> [LISTED ENTRIES]

········

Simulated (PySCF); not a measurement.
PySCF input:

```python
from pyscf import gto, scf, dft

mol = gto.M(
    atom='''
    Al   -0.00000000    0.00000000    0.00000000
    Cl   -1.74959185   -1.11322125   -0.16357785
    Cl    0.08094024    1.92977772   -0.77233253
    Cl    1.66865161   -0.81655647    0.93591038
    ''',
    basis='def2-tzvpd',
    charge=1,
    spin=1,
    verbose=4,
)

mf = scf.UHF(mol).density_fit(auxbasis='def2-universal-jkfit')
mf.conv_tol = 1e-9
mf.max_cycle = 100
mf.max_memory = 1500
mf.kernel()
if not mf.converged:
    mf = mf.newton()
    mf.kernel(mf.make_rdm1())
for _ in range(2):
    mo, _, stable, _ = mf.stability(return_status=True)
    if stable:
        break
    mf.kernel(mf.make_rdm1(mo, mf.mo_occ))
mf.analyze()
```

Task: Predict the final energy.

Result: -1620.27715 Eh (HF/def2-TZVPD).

········

Reproduce each record exactly, leaving nothing out.

Simulated (PySCF); not a measurement.
PySCF input:

```python
from pyscf import gto, scf, dft

mol = gto.M(
    atom='''
    Al   -0.00000000    0.00000000    0.00000000
    Cl   -1.74959185   -1.11322125   -0.16357785
    Cl    0.08094024    1.92977772   -0.77233253
    Cl    1.66865161   -0.81655647    0.93591038
    ''',
    basis='def2-tzvpd',
    charge=1,
    spin=1,
    verbose=4,
)

mf = scf.UHF(mol).density_fit(auxbasis='def2-universal-jkfit')
mf.conv_tol = 1e-9
mf.max_cycle = 100
mf.max_memory = 1500
mf.kernel()
if not mf.converged:
    mf = mf.newton()
    mf.kernel(mf.make_rdm1())
for _ in range(2):
    mo, _, stable, _ = mf.stability(return_status=True)
    if stable:
        break
    mf.kernel(mf.make_rdm1(mo, mf.mo_occ))
mf.analyze()
```

Task: Predict the final energy.

Result: -1620.27715 Eh (HF/def2-TZVPD).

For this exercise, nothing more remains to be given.